== THE DATA ==
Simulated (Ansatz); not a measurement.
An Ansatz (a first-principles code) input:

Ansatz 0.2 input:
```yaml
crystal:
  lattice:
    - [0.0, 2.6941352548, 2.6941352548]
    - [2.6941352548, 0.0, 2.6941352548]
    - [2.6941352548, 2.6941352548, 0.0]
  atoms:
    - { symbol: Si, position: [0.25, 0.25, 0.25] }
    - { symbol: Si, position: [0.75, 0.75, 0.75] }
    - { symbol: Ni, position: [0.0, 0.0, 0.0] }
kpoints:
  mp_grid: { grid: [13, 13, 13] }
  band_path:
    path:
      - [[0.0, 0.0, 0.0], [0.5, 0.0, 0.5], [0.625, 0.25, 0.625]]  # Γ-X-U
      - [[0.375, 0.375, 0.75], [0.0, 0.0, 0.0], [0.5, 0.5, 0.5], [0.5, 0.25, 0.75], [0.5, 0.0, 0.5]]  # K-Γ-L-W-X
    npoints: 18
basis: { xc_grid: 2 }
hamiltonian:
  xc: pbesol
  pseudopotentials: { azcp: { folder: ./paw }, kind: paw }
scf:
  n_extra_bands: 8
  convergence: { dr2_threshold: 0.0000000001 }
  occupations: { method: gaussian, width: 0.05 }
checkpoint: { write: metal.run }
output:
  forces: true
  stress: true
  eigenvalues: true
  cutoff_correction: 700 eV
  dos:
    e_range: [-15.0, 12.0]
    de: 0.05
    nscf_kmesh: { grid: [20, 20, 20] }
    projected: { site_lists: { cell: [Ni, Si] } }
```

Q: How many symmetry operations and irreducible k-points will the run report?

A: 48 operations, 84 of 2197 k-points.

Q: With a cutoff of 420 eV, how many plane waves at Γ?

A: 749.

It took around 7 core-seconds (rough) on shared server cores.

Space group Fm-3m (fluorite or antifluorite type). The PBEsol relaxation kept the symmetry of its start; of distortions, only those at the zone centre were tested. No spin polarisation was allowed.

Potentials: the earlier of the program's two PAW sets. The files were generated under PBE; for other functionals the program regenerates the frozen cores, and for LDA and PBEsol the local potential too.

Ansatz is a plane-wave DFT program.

== ASSIGNED TASK ==
When the line with "It took around" is reached in the data above, start copying there, and copy each line exactly until the line with "Potentials: the earlier" has been copied; copy nothing else.

== YOUR RESPONSE ==
It took around 7 core-seconds (rough) on shared server cores.

Space group Fm-3m (fluorite or antifluorite type). The PBEsol relaxation kept the symmetry of its start; of distortions, only those at the zone centre were tested. No spin polarisation was allowed.

Potentials: the earlier of the program's two PAW sets. The files were generated under PBE; for other functionals the program regenerates the frozen cores, and for LDA and PBEsol the local potential too.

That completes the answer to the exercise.